• **Work request**:
Print the listing below once more, unchanged.

• **Extracted records**:

★ ★ ★

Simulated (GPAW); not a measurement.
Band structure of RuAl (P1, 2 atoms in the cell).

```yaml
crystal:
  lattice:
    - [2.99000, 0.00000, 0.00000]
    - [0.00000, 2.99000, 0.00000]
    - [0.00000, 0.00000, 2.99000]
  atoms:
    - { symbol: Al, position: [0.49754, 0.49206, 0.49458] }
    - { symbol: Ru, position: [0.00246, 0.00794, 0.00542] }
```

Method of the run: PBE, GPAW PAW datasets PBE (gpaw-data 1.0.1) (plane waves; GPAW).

★ ★ ★

• **Exercise solution**:
Simulated (GPAW); not a measurement.
Band structure of RuAl (P1, 2 atoms in the cell).

```yaml
crystal:
  lattice:
    - [2.99000, 0.00000, 0.00000]
    - [0.00000, 2.99000, 0.00000]
    - [0.00000, 0.00000, 2.99000]
  atoms:
    - { symbol: Al, position: [0.49754, 0.49206, 0.49458] }
    - { symbol: Ru, position: [0.00246, 0.00794, 0.00542] }
```

Method of the run: PBE, GPAW PAW datasets PBE (gpaw-data 1.0.1) (plane waves; GPAW).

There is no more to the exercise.